·····

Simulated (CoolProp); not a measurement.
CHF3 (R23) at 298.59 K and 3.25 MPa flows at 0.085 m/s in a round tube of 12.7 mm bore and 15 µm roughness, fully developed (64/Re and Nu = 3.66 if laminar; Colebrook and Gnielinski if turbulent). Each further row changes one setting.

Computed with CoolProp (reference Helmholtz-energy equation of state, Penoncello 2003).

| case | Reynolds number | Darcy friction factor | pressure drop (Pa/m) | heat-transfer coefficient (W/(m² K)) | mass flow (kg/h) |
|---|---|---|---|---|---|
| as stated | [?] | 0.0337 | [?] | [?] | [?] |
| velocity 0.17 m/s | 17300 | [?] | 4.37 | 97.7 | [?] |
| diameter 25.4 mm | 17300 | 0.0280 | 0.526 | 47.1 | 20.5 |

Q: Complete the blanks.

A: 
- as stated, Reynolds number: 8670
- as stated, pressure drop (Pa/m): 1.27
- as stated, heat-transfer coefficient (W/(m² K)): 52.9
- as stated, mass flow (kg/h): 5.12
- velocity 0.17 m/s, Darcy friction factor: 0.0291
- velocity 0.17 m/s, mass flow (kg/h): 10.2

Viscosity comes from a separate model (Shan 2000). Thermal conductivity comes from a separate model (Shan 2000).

·····

Work task: A word-for-word copy of the lines above from the one with "47.1 | 20.5 |" through the one with "- velocity 0.17 m/s, mass flow (kg/h): 10.2", inclusive, is the only output wanted.

Exercise solution:
| diameter 25.4 mm | 17300 | 0.0280 | 0.526 | 47.1 | 20.5 |

Q: Complete the blanks.

A: 
- as stated, Reynolds number: 8670
- as stated, pressure drop (Pa/m): 1.27
- as stated, heat-transfer coefficient (W/(m² K)): 52.9
- as stated, mass flow (kg/h): 5.12
- velocity 0.17 m/s, Darcy friction factor: 0.0291
- velocity 0.17 m/s, mass flow (kg/h): 10.2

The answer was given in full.